◇ ◇ ◇ ◇
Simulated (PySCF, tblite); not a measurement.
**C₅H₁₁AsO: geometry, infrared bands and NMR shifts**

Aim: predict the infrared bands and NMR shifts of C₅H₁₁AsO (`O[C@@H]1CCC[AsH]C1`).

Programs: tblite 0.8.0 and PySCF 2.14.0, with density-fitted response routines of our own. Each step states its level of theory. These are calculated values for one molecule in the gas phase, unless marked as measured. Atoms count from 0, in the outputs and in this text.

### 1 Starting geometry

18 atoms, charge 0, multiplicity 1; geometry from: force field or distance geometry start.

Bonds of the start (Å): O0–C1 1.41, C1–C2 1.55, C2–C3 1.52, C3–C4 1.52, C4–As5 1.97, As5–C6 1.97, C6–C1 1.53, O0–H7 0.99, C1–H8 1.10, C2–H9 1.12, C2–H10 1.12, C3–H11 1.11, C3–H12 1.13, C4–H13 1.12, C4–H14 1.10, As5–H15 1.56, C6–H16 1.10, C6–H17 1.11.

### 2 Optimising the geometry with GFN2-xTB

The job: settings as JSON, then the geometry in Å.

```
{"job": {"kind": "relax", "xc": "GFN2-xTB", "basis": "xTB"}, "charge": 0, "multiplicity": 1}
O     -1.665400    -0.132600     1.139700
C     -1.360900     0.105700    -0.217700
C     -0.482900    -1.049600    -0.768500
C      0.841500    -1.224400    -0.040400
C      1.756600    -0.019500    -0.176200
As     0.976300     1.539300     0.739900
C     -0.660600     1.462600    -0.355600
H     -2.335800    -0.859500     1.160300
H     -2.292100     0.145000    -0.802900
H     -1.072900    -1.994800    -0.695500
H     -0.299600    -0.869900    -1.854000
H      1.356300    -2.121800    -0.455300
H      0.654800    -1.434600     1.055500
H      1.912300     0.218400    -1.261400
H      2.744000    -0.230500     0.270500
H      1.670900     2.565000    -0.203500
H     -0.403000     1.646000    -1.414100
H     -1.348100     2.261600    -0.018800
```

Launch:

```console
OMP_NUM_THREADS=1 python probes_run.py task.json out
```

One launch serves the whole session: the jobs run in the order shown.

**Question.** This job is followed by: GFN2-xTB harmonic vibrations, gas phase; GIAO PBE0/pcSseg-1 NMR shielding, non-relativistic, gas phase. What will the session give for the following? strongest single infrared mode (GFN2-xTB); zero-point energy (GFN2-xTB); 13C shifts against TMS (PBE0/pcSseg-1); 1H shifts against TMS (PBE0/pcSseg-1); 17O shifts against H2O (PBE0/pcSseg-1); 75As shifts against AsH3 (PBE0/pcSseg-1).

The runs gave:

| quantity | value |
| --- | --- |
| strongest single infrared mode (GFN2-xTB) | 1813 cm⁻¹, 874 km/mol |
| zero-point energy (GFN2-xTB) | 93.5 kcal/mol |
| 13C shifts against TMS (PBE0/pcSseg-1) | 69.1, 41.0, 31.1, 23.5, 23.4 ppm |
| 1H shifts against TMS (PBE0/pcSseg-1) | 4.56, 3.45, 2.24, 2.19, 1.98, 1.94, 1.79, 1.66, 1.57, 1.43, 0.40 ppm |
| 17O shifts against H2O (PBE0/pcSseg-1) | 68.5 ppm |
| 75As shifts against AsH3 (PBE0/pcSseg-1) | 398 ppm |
◇ ◇ ◇ ◇

> Activity: Begin at the top of the records above and quote each line exactly, ending with the line that contains "Aim: predict the".

> Response area:
Simulated (PySCF, tblite); not a measurement.
**C₅H₁₁AsO: geometry, infrared bands and NMR shifts**

Aim: predict the infrared bands and NMR shifts of C₅H₁₁AsO (`O[C@@H]1CCC[AsH]C1`).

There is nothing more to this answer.